WORK ITEM — Each line from the beginning of the entries below through the line that includes "# C4Dy2, r2SCANh: a" must be returned exactly as given.

· · · · ·

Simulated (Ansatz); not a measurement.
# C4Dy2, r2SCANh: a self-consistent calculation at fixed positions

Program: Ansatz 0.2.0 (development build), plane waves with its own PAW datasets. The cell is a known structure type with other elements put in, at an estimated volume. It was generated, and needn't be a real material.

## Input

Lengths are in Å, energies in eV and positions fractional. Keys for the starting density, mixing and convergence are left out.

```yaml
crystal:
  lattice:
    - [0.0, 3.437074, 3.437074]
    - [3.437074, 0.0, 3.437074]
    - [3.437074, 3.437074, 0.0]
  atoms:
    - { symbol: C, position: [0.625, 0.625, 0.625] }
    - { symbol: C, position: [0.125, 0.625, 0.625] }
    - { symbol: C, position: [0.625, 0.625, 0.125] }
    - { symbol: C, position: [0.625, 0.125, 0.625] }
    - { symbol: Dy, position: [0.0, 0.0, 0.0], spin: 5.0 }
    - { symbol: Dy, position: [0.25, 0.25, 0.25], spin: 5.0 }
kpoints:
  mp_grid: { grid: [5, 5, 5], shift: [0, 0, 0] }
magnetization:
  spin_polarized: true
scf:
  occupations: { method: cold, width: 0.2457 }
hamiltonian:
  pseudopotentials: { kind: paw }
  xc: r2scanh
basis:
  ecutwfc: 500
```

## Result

· · · · ·

PROBLEM SOLUTION —
Simulated (Ansatz); not a measurement.
# C4Dy2, r2SCANh: a self-consistent calculation at fixed positions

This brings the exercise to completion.